◆ **ASSIGNMENT**: Could you transcribe the whole listing, keeping every line exactly the same?

───── SUPPLIED ENTRIES ─────
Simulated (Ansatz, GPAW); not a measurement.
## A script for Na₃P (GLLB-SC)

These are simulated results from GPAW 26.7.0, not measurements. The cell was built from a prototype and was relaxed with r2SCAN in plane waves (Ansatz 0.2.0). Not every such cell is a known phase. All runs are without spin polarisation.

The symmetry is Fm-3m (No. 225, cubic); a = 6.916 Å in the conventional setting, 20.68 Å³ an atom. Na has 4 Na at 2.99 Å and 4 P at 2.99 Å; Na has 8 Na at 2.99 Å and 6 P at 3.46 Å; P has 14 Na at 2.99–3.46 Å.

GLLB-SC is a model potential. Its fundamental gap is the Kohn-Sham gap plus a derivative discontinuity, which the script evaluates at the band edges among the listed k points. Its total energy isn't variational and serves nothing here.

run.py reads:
─────

◆ **RESPONSE AREA**:
Simulated (Ansatz, GPAW); not a measurement.
## A script for Na₃P (GLLB-SC)

These are simulated results from GPAW 26.7.0, not measurements. The cell was built from a prototype and was relaxed with r2SCAN in plane waves (Ansatz 0.2.0). Not every such cell is a known phase. All runs are without spin polarisation.

The symmetry is Fm-3m (No. 225, cubic); a = 6.916 Å in the conventional setting, 20.68 Å³ an atom. Na has 4 Na at 2.99 Å and 4 P at 2.99 Å; Na has 8 Na at 2.99 Å and 6 P at 3.46 Å; P has 14 Na at 2.99–3.46 Å.

GLLB-SC is a model potential. Its fundamental gap is the Kohn-Sham gap plus a derivative discontinuity, which the script evaluates at the band edges among the listed k points. Its total energy isn't variational and serves nothing here.

run.py reads:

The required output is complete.